_Dataset excerpts:_

*** Block opens ***

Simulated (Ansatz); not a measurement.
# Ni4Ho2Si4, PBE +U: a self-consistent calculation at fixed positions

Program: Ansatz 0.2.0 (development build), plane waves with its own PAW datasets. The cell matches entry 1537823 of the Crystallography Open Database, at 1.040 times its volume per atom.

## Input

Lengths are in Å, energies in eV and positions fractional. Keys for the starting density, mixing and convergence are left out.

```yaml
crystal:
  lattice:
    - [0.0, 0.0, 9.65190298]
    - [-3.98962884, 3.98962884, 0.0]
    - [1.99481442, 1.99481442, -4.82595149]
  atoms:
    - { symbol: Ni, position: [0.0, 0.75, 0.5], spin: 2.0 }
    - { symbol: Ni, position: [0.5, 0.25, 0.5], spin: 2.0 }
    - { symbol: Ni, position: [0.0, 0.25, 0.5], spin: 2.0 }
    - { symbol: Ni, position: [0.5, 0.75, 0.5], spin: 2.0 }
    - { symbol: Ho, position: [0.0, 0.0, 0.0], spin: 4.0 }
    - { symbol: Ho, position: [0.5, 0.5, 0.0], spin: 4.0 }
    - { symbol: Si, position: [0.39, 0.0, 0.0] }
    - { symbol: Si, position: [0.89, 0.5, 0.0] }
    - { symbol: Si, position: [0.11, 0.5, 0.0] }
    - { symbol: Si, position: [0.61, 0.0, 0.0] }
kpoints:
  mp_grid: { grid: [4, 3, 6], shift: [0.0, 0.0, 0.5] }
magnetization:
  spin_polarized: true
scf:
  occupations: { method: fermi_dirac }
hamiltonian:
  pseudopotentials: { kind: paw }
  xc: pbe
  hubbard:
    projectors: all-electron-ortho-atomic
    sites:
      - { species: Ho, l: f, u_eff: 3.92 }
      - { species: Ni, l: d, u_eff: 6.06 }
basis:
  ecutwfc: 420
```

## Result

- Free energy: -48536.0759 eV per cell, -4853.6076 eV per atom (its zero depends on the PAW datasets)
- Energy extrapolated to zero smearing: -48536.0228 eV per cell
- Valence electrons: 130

*** Block closes ***

_Brief:_ In the entries above, restate word for word the lines between the one holding "- Free energy: -48536.0759" and the one holding "- Energy extrapolated", inclusive, and nothing besides.

_Result:_
- Free energy: -48536.0759 eV per cell, -4853.6076 eV per atom (its zero depends on the PAW datasets)
- Energy extrapolated to zero smearing: -48536.0228 eV per cell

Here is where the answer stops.